▸ Requirement
Once you find the line with "Two geometries of" in the data that follows, repeat it and every line after it exactly, through the line with "All numbers below".

▸ Information supplied
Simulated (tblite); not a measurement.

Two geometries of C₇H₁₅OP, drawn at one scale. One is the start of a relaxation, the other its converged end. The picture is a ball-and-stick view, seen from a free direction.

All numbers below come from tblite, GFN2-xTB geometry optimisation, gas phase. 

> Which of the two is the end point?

▸ Written solution
Two geometries of C₇H₁₅OP, drawn at one scale. One is the start of a relaxation, the other its converged end. The picture is a ball-and-stick view, seen from a free direction.

All numbers below come from tblite, GFN2-xTB geometry optimisation, gas phase. 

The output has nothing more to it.